[[ Information shown, beginning ]]

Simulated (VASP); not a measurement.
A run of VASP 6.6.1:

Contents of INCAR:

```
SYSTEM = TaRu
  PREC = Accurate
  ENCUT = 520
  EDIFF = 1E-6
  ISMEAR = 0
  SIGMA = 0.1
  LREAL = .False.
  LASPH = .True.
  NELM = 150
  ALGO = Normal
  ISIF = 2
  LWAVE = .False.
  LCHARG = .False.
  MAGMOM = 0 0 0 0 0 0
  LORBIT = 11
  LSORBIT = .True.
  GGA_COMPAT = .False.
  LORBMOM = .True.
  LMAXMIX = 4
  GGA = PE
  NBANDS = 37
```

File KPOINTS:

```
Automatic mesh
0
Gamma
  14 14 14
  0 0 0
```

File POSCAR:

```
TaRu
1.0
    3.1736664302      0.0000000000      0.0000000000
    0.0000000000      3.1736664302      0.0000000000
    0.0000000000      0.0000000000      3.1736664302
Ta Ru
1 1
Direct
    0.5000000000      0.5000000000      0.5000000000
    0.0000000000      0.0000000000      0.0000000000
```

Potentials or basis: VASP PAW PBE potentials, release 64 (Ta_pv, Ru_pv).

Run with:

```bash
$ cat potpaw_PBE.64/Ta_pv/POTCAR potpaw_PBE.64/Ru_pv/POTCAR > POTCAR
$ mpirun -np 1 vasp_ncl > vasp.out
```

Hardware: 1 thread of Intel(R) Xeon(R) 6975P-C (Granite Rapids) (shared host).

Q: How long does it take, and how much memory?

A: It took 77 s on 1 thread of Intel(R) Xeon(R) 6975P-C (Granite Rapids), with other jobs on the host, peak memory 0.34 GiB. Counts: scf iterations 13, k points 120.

[[ Information shown, end ]]

Work instruction — Your answer must consist only of the lines from the start of the records above through the line with "Q: How long", each retyped exactly.

Answer section —
Simulated (VASP); not a measurement.
A run of VASP 6.6.1:

Contents of INCAR:

```
SYSTEM = TaRu
  PREC = Accurate
  ENCUT = 520
  EDIFF = 1E-6
  ISMEAR = 0
  SIGMA = 0.1
  LREAL = .False.
  LASPH = .True.
  NELM = 150
  ALGO = Normal
  ISIF = 2
  LWAVE = .False.
  LCHARG = .False.
  MAGMOM = 0 0 0 0 0 0
  LORBIT = 11
  LSORBIT = .True.
  GGA_COMPAT = .False.
  LORBMOM = .True.
  LMAXMIX = 4
  GGA = PE
  NBANDS = 37
```

File KPOINTS:

```
Automatic mesh
0
Gamma
  14 14 14
  0 0 0
```

File POSCAR:

```
TaRu
1.0
    3.1736664302      0.0000000000      0.0000000000
    0.0000000000      3.1736664302      0.0000000000
    0.0000000000      0.0000000000      3.1736664302
Ta Ru
1 1
Direct
    0.5000000000      0.5000000000      0.5000000000
    0.0000000000      0.0000000000      0.0000000000
```

Potentials or basis: VASP PAW PBE potentials, release 64 (Ta_pv, Ru_pv).

Run with:

```bash
$ cat potpaw_PBE.64/Ta_pv/POTCAR potpaw_PBE.64/Ru_pv/POTCAR > POTCAR
$ mpirun -np 1 vasp_ncl > vasp.out
```

Hardware: 1 thread of Intel(R) Xeon(R) 6975P-C (Granite Rapids) (shared host).

Q: How long does it take, and how much memory?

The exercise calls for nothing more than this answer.